◆ ◆ ◆

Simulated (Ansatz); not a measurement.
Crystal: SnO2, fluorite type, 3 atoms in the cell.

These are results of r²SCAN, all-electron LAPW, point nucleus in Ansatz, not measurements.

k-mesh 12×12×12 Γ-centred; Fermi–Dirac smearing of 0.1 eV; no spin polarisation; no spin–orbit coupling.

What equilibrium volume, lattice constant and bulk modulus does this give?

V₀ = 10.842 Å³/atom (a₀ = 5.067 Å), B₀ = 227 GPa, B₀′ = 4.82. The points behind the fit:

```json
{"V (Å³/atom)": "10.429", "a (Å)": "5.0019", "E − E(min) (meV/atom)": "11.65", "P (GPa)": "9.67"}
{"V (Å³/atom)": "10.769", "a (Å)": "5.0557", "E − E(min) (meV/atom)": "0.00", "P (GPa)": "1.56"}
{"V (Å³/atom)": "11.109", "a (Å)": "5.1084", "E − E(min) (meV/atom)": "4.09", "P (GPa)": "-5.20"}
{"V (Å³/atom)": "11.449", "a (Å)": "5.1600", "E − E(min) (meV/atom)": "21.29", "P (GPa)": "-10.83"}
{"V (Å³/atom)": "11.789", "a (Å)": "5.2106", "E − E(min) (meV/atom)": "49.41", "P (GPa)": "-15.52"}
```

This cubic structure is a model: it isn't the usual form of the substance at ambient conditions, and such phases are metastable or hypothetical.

◆ ◆ ◆

> ACTION ITEM
Return, exactly, the lines from the first line of the records above to the line containing "These are results", both included.

> EXERCISE RESPONSE
Simulated (Ansatz); not a measurement.
Crystal: SnO2, fluorite type, 3 atoms in the cell.

These are results of r²SCAN, all-electron LAPW, point nucleus in Ansatz, not measurements.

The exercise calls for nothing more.